_Data for analysis_
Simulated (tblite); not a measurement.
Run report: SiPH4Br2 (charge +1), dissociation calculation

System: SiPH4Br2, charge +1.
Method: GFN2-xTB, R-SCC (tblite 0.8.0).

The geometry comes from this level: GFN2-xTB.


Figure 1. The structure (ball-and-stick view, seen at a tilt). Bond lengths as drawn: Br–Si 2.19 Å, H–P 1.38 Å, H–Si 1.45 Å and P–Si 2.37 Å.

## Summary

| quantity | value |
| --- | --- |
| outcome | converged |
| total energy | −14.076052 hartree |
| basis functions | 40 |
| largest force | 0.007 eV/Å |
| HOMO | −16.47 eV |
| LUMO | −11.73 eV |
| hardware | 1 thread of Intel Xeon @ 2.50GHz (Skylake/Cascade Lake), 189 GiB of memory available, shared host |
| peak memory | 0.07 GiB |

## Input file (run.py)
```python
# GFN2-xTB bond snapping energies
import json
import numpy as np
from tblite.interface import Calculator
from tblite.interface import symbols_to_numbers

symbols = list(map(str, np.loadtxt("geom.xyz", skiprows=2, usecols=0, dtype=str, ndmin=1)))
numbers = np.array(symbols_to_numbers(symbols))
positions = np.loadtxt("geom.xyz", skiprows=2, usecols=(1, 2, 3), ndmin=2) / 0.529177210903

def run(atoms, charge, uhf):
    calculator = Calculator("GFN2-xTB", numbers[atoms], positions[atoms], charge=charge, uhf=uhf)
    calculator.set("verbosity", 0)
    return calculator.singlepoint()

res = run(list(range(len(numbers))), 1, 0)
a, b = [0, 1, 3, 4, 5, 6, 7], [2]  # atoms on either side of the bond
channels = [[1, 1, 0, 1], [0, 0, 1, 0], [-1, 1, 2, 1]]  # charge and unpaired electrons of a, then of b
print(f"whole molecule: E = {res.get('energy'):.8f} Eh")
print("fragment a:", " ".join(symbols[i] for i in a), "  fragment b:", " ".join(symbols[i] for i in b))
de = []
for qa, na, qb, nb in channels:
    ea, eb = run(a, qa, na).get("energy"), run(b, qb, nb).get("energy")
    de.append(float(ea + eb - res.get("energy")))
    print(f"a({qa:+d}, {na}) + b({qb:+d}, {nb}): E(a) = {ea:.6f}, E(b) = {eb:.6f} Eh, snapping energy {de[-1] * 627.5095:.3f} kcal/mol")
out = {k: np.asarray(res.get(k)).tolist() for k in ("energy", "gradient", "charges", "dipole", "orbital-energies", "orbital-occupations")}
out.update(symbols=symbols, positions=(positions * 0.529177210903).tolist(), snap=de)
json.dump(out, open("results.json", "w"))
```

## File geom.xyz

_Assignment_
The answer should contain only the lines from the first line of the entries through the line holding "## Input file (run.py)", each exactly as written.

_Exercise output_
Simulated (tblite); not a measurement.
Run report: SiPH4Br2 (charge +1), dissociation calculation

System: SiPH4Br2, charge +1.
Method: GFN2-xTB, R-SCC (tblite 0.8.0).

The geometry comes from this level: GFN2-xTB.


Figure 1. The structure (ball-and-stick view, seen at a tilt). Bond lengths as drawn: Br–Si 2.19 Å, H–P 1.38 Å, H–Si 1.45 Å and P–Si 2.37 Å.

## Summary

| quantity | value |
| --- | --- |
| outcome | converged |
| total energy | −14.076052 hartree |
| basis functions | 40 |
| largest force | 0.007 eV/Å |
| HOMO | −16.47 eV |
| LUMO | −11.73 eV |
| hardware | 1 thread of Intel Xeon @ 2.50GHz (Skylake/Cascade Lake), 189 GiB of memory available, shared host |
| peak memory | 0.07 GiB |

## Input file (run.py)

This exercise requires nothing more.